Activity
Below are the records; copy exactly the stretch from the line containing "metallic (no gap)." through the line containing "-0.44 eV/atom.", both ends included, and nothing else.

====

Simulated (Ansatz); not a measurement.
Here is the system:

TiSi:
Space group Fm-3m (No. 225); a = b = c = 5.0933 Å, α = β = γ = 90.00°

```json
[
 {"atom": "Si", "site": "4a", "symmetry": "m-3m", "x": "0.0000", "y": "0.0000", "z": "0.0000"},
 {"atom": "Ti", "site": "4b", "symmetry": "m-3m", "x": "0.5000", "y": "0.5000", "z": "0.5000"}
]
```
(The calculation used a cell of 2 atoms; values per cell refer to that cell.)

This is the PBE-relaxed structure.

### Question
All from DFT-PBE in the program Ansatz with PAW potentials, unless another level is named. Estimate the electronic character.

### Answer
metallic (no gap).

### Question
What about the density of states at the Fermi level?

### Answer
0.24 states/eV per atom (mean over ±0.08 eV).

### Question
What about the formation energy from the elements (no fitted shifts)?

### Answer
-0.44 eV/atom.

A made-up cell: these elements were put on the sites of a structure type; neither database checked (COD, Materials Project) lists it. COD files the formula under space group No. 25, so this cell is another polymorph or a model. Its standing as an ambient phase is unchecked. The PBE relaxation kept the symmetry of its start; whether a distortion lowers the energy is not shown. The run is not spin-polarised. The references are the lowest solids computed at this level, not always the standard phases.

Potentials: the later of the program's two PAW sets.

====

Response
metallic (no gap).

### Question
What about the density of states at the Fermi level?

### Answer
0.24 states/eV per atom (mean over ±0.08 eV).

### Question
What about the formation energy from the elements (no fitted shifts)?

### Answer
-0.44 eV/atom.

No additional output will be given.